- [Task item]
Using the material below, return exactly the lines between the one holding "### With which atoms do the two faces end?" and the one holding "About 3.1 Å", inclusive, and no others.

- [Extracted entries]
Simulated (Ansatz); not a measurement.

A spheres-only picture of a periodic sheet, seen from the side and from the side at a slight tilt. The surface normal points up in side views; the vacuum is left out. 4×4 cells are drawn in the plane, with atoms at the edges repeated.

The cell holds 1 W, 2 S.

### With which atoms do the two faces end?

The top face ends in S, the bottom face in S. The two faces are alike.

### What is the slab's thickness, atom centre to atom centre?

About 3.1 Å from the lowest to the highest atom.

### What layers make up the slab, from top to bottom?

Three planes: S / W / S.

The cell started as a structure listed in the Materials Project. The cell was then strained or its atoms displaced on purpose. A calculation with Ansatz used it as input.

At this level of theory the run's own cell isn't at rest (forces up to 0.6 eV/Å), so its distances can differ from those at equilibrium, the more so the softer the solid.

- [Response]
### With which atoms do the two faces end?

The top face ends in S, the bottom face in S. The two faces are alike.

### What is the slab's thickness, atom centre to atom centre?

About 3.1 Å from the lowest to the highest atom.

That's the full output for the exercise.